▸ **SUPPLIED DATA**
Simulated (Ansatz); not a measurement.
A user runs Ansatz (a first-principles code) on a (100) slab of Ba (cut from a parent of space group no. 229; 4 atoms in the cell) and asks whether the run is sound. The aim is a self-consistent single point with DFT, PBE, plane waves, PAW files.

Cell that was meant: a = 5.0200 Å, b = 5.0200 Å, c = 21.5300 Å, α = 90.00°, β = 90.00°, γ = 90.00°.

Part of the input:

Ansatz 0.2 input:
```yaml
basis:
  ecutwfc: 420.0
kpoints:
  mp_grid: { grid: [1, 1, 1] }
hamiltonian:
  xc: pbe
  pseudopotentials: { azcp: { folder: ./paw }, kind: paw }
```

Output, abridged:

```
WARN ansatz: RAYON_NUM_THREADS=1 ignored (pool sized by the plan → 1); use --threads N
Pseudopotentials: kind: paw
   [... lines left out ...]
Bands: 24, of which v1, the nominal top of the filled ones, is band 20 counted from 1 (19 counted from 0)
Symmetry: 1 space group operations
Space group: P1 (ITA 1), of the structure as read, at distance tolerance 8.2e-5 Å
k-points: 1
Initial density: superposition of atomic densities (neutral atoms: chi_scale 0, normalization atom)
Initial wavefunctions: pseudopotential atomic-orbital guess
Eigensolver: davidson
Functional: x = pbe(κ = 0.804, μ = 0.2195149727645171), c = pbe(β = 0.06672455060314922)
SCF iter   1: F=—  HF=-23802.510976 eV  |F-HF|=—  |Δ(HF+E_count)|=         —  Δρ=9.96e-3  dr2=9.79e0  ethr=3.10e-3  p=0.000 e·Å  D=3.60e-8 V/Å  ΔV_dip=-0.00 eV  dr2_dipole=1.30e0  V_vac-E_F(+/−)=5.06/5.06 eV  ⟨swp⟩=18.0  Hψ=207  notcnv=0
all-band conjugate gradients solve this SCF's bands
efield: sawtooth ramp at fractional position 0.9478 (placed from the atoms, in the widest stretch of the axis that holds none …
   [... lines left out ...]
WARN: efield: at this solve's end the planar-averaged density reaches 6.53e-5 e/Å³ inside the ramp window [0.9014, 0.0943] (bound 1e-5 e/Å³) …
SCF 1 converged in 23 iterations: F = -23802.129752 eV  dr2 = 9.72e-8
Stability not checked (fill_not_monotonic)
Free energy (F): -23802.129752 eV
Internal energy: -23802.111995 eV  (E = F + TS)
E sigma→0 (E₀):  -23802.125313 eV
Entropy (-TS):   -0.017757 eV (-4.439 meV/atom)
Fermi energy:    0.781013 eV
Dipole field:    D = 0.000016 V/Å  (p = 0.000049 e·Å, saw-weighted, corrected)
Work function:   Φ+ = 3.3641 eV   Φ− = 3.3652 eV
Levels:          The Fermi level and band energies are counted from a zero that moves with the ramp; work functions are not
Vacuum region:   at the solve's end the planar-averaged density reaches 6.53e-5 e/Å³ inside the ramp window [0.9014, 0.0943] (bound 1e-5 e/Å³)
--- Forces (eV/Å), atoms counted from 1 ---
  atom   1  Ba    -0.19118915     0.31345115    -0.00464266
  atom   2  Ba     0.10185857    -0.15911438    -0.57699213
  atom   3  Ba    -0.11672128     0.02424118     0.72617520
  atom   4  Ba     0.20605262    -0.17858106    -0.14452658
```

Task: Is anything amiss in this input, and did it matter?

▸ **REQUIREMENT**
Only the lines from the beginning of the data above through the line containing "A user runs" should be repeated, exactly as they appear.

▸ **WRITTEN SOLUTION**
Simulated (Ansatz); not a measurement.
A user runs Ansatz (a first-principles code) on a (100) slab of Ba (cut from a parent of space group no. 229; 4 atoms in the cell) and asks whether the run is sound. The aim is a self-consistent single point with DFT, PBE, plane waves, PAW files.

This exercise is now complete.